----- Records provided

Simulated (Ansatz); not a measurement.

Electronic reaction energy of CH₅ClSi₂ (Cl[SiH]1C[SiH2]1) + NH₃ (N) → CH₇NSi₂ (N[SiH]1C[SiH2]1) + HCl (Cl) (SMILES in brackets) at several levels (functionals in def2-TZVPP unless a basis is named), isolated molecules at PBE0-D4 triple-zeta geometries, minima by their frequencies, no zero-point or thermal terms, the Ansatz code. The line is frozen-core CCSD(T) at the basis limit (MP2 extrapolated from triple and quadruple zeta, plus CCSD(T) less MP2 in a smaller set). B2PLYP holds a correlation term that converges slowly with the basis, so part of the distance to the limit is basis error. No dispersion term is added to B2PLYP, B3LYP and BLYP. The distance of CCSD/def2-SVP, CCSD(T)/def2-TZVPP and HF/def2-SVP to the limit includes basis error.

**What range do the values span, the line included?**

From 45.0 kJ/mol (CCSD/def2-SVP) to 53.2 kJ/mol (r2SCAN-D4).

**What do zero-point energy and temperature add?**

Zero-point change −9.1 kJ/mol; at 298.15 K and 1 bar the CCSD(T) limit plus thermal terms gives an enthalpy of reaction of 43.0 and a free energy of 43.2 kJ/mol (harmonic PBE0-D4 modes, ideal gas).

----------

* _Activity_:
The first line of the data, the line with "Electronic reaction energy", and all lines in between are to be copied exactly. Leave out everything else.

* _Exercise solution_:
Simulated (Ansatz); not a measurement.

Electronic reaction energy of CH₅ClSi₂ (Cl[SiH]1C[SiH2]1) + NH₃ (N) → CH₇NSi₂ (N[SiH]1C[SiH2]1) + HCl (Cl) (SMILES in brackets) at several levels (functionals in def2-TZVPP unless a basis is named), isolated molecules at PBE0-D4 triple-zeta geometries, minima by their frequencies, no zero-point or thermal terms, the Ansatz code. The line is frozen-core CCSD(T) at the basis limit (MP2 extrapolated from triple and quadruple zeta, plus CCSD(T) less MP2 in a smaller set). B2PLYP holds a correlation term that converges slowly with the basis, so part of the distance to the limit is basis error. No dispersion term is added to B2PLYP, B3LYP and BLYP. The distance of CCSD/def2-SVP, CCSD(T)/def2-TZVPP and HF/def2-SVP to the limit includes basis error.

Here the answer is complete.